- _Assigned task_:
When the line containing "The O–Si–O angles" is reached, include it and end there; set down verbatim every line before it, starting at the top of the records.

====
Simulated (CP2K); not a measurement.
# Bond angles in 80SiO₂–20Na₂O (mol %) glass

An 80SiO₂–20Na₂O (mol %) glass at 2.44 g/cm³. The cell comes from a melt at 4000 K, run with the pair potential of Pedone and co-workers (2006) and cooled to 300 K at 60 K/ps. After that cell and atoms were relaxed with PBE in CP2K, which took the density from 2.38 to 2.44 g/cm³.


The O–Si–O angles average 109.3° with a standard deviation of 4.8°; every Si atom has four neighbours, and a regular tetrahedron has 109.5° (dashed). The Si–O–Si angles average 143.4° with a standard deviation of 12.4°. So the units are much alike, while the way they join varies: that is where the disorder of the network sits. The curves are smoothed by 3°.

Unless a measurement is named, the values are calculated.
====

- _Written reply_:
Simulated (CP2K); not a measurement.
# Bond angles in 80SiO₂–20Na₂O (mol %) glass

An 80SiO₂–20Na₂O (mol %) glass at 2.44 g/cm³. The cell comes from a melt at 4000 K, run with the pair potential of Pedone and co-workers (2006) and cooled to 300 K at 60 K/ps. After that cell and atoms were relaxed with PBE in CP2K, which took the density from 2.38 to 2.44 g/cm³.


The O–Si–O angles average 109.3° with a standard deviation of 4.8°; every Si atom has four neighbours, and a regular tetrahedron has 109.5° (dashed). The Si–O–Si angles average 143.4° with a standard deviation of 12.4°. So the units are much alike, while the way they join varies: that is where the disorder of the network sits. The curves are smoothed by 3°.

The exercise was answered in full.